Task item => All of the data should be restated exactly as it stands.

Data under study =>
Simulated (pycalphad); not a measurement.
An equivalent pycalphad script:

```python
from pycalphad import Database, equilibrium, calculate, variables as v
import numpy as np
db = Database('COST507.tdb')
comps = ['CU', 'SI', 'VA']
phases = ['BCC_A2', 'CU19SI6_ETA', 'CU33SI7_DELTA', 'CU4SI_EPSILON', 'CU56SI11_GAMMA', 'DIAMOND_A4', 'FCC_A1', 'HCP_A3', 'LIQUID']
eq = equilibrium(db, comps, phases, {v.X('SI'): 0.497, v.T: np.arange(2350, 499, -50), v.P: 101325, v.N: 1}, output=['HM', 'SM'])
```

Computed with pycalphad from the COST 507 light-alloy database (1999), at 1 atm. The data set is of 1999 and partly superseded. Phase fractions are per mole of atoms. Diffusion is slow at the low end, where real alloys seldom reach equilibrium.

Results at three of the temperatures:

Worked solution =>
Simulated (pycalphad); not a measurement.
An equivalent pycalphad script:

```python
from pycalphad import Database, equilibrium, calculate, variables as v
import numpy as np
db = Database('COST507.tdb')
comps = ['CU', 'SI', 'VA']
phases = ['BCC_A2', 'CU19SI6_ETA', 'CU33SI7_DELTA', 'CU4SI_EPSILON', 'CU56SI11_GAMMA', 'DIAMOND_A4', 'FCC_A1', 'HCP_A3', 'LIQUID']
eq = equilibrium(db, comps, phases, {v.X('SI'): 0.497, v.T: np.arange(2350, 499, -50), v.P: 101325, v.N: 1}, output=['HM', 'SM'])
```

Computed with pycalphad from the COST 507 light-alloy database (1999), at 1 atm. The data set is of 1999 and partly superseded. Phase fractions are per mole of atoms. Diffusion is slow at the low end, where real alloys seldom reach equilibrium.

Results at three of the temperatures:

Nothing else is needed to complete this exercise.